§ **INFORMATION GIVEN**:
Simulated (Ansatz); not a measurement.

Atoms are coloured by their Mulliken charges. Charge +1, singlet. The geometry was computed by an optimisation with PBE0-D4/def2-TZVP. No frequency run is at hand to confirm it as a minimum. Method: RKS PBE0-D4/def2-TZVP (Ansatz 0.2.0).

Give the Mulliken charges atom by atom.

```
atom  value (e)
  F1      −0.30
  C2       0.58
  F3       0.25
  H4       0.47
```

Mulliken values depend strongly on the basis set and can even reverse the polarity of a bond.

§ **WORK INSTRUCTION**: What you give back should match the entries above exactly.

§ **TASK RESULT**:
Simulated (Ansatz); not a measurement.

Atoms are coloured by their Mulliken charges. Charge +1, singlet. The geometry was computed by an optimisation with PBE0-D4/def2-TZVP. No frequency run is at hand to confirm it as a minimum. Method: RKS PBE0-D4/def2-TZVP (Ansatz 0.2.0).

Give the Mulliken charges atom by atom.

```
atom  value (e)
  F1      −0.30
  C2       0.58
  F3       0.25
  H4       0.47
```

Mulliken values depend strongly on the basis set and can even reverse the polarity of a bond.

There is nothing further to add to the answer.